==== DATASET RECORDS ====

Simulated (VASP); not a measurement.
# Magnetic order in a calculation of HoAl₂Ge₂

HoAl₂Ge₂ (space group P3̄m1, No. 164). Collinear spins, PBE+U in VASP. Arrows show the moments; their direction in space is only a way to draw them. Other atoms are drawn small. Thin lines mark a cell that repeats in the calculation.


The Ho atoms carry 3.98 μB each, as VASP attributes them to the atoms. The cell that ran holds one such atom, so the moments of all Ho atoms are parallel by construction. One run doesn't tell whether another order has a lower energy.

====

• [WORK ITEM] Only the lines from the beginning of the entries through the line bearing "HoAl₂Ge₂ (space group" should be returned, each exactly as written.

• [TASK ANSWER]
Simulated (VASP); not a measurement.
# Magnetic order in a calculation of HoAl₂Ge₂

HoAl₂Ge₂ (space group P3̄m1, No. 164). Collinear spins, PBE+U in VASP. Arrows show the moments; their direction in space is only a way to draw them. Other atoms are drawn small. Thin lines mark a cell that repeats in the calculation.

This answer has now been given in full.